[Work instruction] The response must contain every record, repeated exactly.

START Data listing
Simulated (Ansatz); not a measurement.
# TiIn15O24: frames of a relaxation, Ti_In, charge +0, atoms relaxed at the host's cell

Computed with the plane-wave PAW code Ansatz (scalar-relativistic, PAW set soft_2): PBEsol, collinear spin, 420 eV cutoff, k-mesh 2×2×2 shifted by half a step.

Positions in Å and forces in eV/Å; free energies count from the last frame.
END Data listing

[Result]
Simulated (Ansatz); not a measurement.
# TiIn15O24: frames of a relaxation, Ti_In, charge +0, atoms relaxed at the host's cell

Computed with the plane-wave PAW code Ansatz (scalar-relativistic, PAW set soft_2): PBEsol, collinear spin, 420 eV cutoff, k-mesh 2×2×2 shifted by half a step.

Positions in Å and forces in eV/Å; free energies count from the last frame.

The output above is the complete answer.